ACTION ITEM: Please repeat the listing exactly, starting at its first line and stopping after the line that contains "### 1 The starting structure".

MATERIAL SHOWN:
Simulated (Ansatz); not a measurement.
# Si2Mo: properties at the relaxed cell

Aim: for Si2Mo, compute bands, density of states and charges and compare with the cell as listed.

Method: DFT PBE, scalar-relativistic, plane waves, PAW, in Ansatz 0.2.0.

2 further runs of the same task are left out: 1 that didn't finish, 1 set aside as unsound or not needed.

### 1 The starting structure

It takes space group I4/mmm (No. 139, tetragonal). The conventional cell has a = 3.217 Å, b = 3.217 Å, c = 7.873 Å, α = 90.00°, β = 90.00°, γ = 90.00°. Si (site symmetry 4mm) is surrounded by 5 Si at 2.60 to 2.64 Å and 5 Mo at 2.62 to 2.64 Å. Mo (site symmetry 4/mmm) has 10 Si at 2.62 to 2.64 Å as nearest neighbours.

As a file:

ANSWER BOX:
Simulated (Ansatz); not a measurement.
# Si2Mo: properties at the relaxed cell

Aim: for Si2Mo, compute bands, density of states and charges and compare with the cell as listed.

Method: DFT PBE, scalar-relativistic, plane waves, PAW, in Ansatz 0.2.0.

2 further runs of the same task are left out: 1 that didn't finish, 1 set aside as unsound or not needed.

### 1 The starting structure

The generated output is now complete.